Brief | Write out the data below exactly, beginning with the first line and ending once the line that has "One crystal, MoRh, is" is written.

- - - -
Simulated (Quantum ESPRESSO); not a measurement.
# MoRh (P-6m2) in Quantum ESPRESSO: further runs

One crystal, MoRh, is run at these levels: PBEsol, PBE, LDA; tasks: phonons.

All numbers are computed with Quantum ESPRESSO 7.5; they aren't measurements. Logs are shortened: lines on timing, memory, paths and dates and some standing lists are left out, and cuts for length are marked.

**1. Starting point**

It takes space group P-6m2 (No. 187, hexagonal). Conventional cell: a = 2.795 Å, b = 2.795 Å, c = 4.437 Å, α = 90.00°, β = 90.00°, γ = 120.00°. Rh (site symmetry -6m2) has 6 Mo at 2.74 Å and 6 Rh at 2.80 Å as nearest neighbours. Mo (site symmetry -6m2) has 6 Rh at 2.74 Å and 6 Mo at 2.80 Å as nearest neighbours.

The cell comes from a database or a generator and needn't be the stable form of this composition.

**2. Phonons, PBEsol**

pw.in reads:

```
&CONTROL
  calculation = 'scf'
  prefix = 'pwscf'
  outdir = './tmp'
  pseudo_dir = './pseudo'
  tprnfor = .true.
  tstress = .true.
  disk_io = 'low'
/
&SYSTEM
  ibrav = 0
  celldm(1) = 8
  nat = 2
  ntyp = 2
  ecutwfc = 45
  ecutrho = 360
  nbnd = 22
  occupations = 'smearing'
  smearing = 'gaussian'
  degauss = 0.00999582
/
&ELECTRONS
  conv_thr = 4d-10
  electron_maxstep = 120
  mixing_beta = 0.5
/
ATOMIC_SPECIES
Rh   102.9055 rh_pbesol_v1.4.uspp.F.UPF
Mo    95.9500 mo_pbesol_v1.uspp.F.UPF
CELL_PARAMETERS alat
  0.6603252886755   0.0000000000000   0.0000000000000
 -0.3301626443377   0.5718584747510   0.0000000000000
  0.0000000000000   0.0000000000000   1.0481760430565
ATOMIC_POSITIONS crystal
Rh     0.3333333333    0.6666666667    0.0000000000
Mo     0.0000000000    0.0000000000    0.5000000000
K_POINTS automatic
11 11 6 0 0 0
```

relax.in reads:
- - - -

Task output |
Simulated (Quantum ESPRESSO); not a measurement.
# MoRh (P-6m2) in Quantum ESPRESSO: further runs

One crystal, MoRh, is run at these levels: PBEsol, PBE, LDA; tasks: phonons.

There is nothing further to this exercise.